Please retype, unchanged, each line from the top of the material below through the line where "The bulk modulus is 190 GPa." appears.

(Beginning of EXTRACTED DATA)

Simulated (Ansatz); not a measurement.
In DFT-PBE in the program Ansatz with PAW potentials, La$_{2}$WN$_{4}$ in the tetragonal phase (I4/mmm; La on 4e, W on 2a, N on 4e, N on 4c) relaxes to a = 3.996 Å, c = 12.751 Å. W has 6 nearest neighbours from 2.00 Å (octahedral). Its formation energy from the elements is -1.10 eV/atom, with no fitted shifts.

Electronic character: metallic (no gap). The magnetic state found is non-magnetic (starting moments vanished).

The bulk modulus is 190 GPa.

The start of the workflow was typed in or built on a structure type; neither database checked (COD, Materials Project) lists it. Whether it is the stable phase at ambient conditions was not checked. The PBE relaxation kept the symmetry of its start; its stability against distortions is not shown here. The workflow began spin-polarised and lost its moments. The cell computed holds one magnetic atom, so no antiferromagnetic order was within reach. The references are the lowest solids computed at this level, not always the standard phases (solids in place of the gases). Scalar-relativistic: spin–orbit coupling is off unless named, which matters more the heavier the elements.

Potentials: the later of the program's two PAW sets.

(End of EXTRACTED DATA)

* **WRITTEN REPLY**
Simulated (Ansatz); not a measurement.
In DFT-PBE in the program Ansatz with PAW potentials, La$_{2}$WN$_{4}$ in the tetragonal phase (I4/mmm; La on 4e, W on 2a, N on 4e, N on 4c) relaxes to a = 3.996 Å, c = 12.751 Å. W has 6 nearest neighbours from 2.00 Å (octahedral). Its formation energy from the elements is -1.10 eV/atom, with no fitted shifts.

Electronic character: metallic (no gap). The magnetic state found is non-magnetic (starting moments vanished).

The bulk modulus is 190 GPa.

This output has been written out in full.